****************

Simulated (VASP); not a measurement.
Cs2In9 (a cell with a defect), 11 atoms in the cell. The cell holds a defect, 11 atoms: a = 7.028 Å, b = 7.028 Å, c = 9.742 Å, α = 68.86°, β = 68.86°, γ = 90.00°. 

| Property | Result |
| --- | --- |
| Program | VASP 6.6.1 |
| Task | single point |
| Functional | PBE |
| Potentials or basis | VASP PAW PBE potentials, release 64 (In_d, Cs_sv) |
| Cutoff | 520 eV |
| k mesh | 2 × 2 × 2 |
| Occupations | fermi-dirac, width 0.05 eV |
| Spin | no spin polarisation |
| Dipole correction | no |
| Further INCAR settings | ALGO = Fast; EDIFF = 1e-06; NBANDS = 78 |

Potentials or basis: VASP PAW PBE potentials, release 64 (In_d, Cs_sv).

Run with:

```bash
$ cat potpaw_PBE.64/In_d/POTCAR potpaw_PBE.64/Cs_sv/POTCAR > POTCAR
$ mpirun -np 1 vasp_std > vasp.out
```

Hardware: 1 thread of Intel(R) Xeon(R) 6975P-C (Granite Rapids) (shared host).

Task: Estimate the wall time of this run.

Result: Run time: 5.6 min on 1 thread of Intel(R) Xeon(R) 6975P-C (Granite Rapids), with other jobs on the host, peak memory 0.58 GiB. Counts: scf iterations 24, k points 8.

****************

All the records, as written, must be given again.

= Answer area =
Simulated (VASP); not a measurement.
Cs2In9 (a cell with a defect), 11 atoms in the cell. The cell holds a defect, 11 atoms: a = 7.028 Å, b = 7.028 Å, c = 9.742 Å, α = 68.86°, β = 68.86°, γ = 90.00°. 

| Property | Result |
| --- | --- |
| Program | VASP 6.6.1 |
| Task | single point |
| Functional | PBE |
| Potentials or basis | VASP PAW PBE potentials, release 64 (In_d, Cs_sv) |
| Cutoff | 520 eV |
| k mesh | 2 × 2 × 2 |
| Occupations | fermi-dirac, width 0.05 eV |
| Spin | no spin polarisation |
| Dipole correction | no |
| Further INCAR settings | ALGO = Fast; EDIFF = 1e-06; NBANDS = 78 |

Potentials or basis: VASP PAW PBE potentials, release 64 (In_d, Cs_sv).

Run with:

```bash
$ cat potpaw_PBE.64/In_d/POTCAR potpaw_PBE.64/Cs_sv/POTCAR > POTCAR
$ mpirun -np 1 vasp_std > vasp.out
```

Hardware: 1 thread of Intel(R) Xeon(R) 6975P-C (Granite Rapids) (shared host).

Task: Estimate the wall time of this run.

Result: Run time: 5.6 min on 1 thread of Intel(R) Xeon(R) 6975P-C (Granite Rapids), with other jobs on the host, peak memory 0.58 GiB. Counts: scf iterations 24, k points 8.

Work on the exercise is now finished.